(Provided data Opens)

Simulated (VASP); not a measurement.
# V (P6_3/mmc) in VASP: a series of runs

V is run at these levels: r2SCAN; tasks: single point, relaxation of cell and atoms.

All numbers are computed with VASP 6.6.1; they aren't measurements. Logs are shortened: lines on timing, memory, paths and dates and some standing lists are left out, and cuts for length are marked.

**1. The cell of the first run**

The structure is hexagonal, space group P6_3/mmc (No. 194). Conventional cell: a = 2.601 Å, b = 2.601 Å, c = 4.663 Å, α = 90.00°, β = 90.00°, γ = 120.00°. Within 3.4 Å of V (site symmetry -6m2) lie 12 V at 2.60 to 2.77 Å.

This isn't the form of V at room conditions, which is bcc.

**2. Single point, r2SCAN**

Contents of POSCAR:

(Provided data Closes)

Work task = Set down the complete listing once more, exactly as it appears.

Solution =
Simulated (VASP); not a measurement.
# V (P6_3/mmc) in VASP: a series of runs

V is run at these levels: r2SCAN; tasks: single point, relaxation of cell and atoms.

All numbers are computed with VASP 6.6.1; they aren't measurements. Logs are shortened: lines on timing, memory, paths and dates and some standing lists are left out, and cuts for length are marked.

**1. The cell of the first run**

The structure is hexagonal, space group P6_3/mmc (No. 194). Conventional cell: a = 2.601 Å, b = 2.601 Å, c = 4.663 Å, α = 90.00°, β = 90.00°, γ = 120.00°. Within 3.4 Å of V (site symmetry -6m2) lie 12 V at 2.60 to 2.77 Å.

This isn't the form of V at room conditions, which is bcc.

**2. Single point, r2SCAN**

Contents of POSCAR:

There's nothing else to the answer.